__ASSIGNED TASK__.
Copy out every record exactly.

__SOURCE MATERIAL__.
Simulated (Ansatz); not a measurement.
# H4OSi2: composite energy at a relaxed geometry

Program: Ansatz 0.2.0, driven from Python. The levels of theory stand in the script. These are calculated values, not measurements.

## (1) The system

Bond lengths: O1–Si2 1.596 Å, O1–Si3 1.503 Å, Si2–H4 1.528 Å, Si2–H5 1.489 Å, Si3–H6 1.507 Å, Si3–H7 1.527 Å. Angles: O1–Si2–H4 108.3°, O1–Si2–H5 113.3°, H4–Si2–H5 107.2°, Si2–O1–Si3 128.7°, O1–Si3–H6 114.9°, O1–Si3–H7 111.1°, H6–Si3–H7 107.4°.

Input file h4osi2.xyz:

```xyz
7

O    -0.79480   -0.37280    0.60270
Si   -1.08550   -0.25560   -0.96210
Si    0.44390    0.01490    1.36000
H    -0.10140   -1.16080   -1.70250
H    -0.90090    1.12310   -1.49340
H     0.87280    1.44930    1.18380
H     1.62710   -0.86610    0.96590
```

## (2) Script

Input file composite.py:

__WRITTEN SOLUTION__.
Simulated (Ansatz); not a measurement.
# H4OSi2: composite energy at a relaxed geometry

Program: Ansatz 0.2.0, driven from Python. The levels of theory stand in the script. These are calculated values, not measurements.

## (1) The system

Bond lengths: O1–Si2 1.596 Å, O1–Si3 1.503 Å, Si2–H4 1.528 Å, Si2–H5 1.489 Å, Si3–H6 1.507 Å, Si3–H7 1.527 Å. Angles: O1–Si2–H4 108.3°, O1–Si2–H5 113.3°, H4–Si2–H5 107.2°, Si2–O1–Si3 128.7°, O1–Si3–H6 114.9°, O1–Si3–H7 111.1°, H6–Si3–H7 107.4°.

Input file h4osi2.xyz:

```xyz
7

O    -0.79480   -0.37280    0.60270
Si   -1.08550   -0.25560   -0.96210
Si    0.44390    0.01490    1.36000
H    -0.10140   -1.16080   -1.70250
H    -0.90090    1.12310   -1.49340
H     0.87280    1.44930    1.18380
H     1.62710   -0.86610    0.96590
```

## (2) Script

Input file composite.py:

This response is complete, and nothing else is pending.